ACTIVITY
Starting at the line containing "## Element substitutions in GaN" and ending at the line containing "ratio | 1.628 |", print every line of the material below exactly, both ends included, and stop there.

INFORMATION SHOWN
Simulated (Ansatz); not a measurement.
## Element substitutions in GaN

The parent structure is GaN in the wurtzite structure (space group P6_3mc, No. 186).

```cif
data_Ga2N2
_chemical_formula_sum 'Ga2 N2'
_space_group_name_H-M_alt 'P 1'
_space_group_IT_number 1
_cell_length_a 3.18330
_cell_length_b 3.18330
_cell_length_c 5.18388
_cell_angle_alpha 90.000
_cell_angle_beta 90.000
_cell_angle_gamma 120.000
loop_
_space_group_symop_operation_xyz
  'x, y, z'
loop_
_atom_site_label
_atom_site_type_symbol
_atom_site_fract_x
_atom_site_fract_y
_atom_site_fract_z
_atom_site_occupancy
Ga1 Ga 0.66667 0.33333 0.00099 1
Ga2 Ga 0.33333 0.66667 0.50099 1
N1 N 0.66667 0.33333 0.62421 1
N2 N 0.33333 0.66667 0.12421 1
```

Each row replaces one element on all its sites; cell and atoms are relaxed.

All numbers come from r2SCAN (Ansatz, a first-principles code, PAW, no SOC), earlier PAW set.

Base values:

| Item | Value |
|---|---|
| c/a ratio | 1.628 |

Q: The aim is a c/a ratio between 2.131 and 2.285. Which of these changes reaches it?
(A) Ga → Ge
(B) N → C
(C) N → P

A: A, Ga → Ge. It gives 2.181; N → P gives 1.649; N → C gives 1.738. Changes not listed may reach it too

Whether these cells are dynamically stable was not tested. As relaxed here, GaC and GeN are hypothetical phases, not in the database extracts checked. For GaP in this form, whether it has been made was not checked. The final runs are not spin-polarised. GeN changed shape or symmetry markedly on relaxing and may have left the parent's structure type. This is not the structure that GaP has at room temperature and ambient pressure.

WRITTEN RESPONSE
## Element substitutions in GaN

The parent structure is GaN in the wurtzite structure (space group P6_3mc, No. 186).

```cif
data_Ga2N2
_chemical_formula_sum 'Ga2 N2'
_space_group_name_H-M_alt 'P 1'
_space_group_IT_number 1
_cell_length_a 3.18330
_cell_length_b 3.18330
_cell_length_c 5.18388
_cell_angle_alpha 90.000
_cell_angle_beta 90.000
_cell_angle_gamma 120.000
loop_
_space_group_symop_operation_xyz
  'x, y, z'
loop_
_atom_site_label
_atom_site_type_symbol
_atom_site_fract_x
_atom_site_fract_y
_atom_site_fract_z
_atom_site_occupancy
Ga1 Ga 0.66667 0.33333 0.00099 1
Ga2 Ga 0.33333 0.66667 0.50099 1
N1 N 0.66667 0.33333 0.62421 1
N2 N 0.33333 0.66667 0.12421 1
```

Each row replaces one element on all its sites; cell and atoms are relaxed.

All numbers come from r2SCAN (Ansatz, a first-principles code, PAW, no SOC), earlier PAW set.

Base values:

| Item | Value |
|---|---|
| c/a ratio | 1.628 |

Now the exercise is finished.